——

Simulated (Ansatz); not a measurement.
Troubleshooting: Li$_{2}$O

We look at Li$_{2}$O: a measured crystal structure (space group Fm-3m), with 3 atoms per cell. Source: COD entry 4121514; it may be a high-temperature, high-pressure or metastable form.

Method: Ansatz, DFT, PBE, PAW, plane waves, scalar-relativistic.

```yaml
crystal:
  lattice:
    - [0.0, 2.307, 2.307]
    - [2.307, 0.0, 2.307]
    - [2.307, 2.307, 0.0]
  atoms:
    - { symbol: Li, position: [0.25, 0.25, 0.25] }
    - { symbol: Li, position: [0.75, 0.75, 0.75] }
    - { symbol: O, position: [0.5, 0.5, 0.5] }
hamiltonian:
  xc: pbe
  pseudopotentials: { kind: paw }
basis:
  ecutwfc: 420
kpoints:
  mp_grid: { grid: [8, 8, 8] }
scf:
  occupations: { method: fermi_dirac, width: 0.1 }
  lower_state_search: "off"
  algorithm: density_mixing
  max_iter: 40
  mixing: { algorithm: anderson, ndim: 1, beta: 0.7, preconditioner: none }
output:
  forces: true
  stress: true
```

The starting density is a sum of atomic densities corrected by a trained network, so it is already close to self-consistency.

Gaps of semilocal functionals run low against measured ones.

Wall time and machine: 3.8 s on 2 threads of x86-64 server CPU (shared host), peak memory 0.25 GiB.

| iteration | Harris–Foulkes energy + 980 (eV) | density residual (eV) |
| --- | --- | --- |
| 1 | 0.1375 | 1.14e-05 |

——

**Requirement:** Each record, exactly as written, is to be printed again.

**Exercise response:**
Simulated (Ansatz); not a measurement.
Troubleshooting: Li$_{2}$O

We look at Li$_{2}$O: a measured crystal structure (space group Fm-3m), with 3 atoms per cell. Source: COD entry 4121514; it may be a high-temperature, high-pressure or metastable form.

Method: Ansatz, DFT, PBE, PAW, plane waves, scalar-relativistic.

```yaml
crystal:
  lattice:
    - [0.0, 2.307, 2.307]
    - [2.307, 0.0, 2.307]
    - [2.307, 2.307, 0.0]
  atoms:
    - { symbol: Li, position: [0.25, 0.25, 0.25] }
    - { symbol: Li, position: [0.75, 0.75, 0.75] }
    - { symbol: O, position: [0.5, 0.5, 0.5] }
hamiltonian:
  xc: pbe
  pseudopotentials: { kind: paw }
basis:
  ecutwfc: 420
kpoints:
  mp_grid: { grid: [8, 8, 8] }
scf:
  occupations: { method: fermi_dirac, width: 0.1 }
  lower_state_search: "off"
  algorithm: density_mixing
  max_iter: 40
  mixing: { algorithm: anderson, ndim: 1, beta: 0.7, preconditioner: none }
output:
  forces: true
  stress: true
```

The starting density is a sum of atomic densities corrected by a trained network, so it is already close to self-consistency.

Gaps of semilocal functionals run low against measured ones.

Wall time and machine: 3.8 s on 2 threads of x86-64 server CPU (shared host), peak memory 0.25 GiB.

| iteration | Harris–Foulkes energy + 980 (eV) | density residual (eV) |
| --- | --- | --- |
| 1 | 0.1375 | 1.14e-05 |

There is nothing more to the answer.